Quote the data below in full, please, without altering anything.

DATA EXTRACTS Start Marker

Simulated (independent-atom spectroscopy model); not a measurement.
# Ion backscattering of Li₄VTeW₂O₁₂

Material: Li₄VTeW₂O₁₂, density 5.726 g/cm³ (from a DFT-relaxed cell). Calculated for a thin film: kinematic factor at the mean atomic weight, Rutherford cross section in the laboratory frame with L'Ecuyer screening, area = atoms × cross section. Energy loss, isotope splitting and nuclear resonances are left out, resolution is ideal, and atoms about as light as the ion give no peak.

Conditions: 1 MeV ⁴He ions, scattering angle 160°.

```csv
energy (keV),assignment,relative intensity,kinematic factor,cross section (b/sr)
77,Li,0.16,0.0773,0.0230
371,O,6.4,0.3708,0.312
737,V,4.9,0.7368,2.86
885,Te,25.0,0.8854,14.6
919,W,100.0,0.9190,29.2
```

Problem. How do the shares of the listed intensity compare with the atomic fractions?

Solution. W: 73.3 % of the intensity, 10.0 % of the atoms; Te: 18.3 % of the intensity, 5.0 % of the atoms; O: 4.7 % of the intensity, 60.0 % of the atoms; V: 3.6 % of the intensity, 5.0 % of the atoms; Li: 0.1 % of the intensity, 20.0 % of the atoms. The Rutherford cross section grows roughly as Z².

DATA EXTRACTS End Marker

EXPECTED ANSWER:
Simulated (independent-atom spectroscopy model); not a measurement.
# Ion backscattering of Li₄VTeW₂O₁₂

Material: Li₄VTeW₂O₁₂, density 5.726 g/cm³ (from a DFT-relaxed cell). Calculated for a thin film: kinematic factor at the mean atomic weight, Rutherford cross section in the laboratory frame with L'Ecuyer screening, area = atoms × cross section. Energy loss, isotope splitting and nuclear resonances are left out, resolution is ideal, and atoms about as light as the ion give no peak.

Conditions: 1 MeV ⁴He ions, scattering angle 160°.

```csv
energy (keV),assignment,relative intensity,kinematic factor,cross section (b/sr)
77,Li,0.16,0.0773,0.0230
371,O,6.4,0.3708,0.312
737,V,4.9,0.7368,2.86
885,Te,25.0,0.8854,14.6
919,W,100.0,0.9190,29.2
```

Problem. How do the shares of the listed intensity compare with the atomic fractions?

Solution. W: 73.3 % of the intensity, 10.0 % of the atoms; Te: 18.3 % of the intensity, 5.0 % of the atoms; O: 4.7 % of the intensity, 60.0 % of the atoms; V: 3.6 % of the intensity, 5.0 % of the atoms; Li: 0.1 % of the intensity, 20.0 % of the atoms. The Rutherford cross section grows roughly as Z².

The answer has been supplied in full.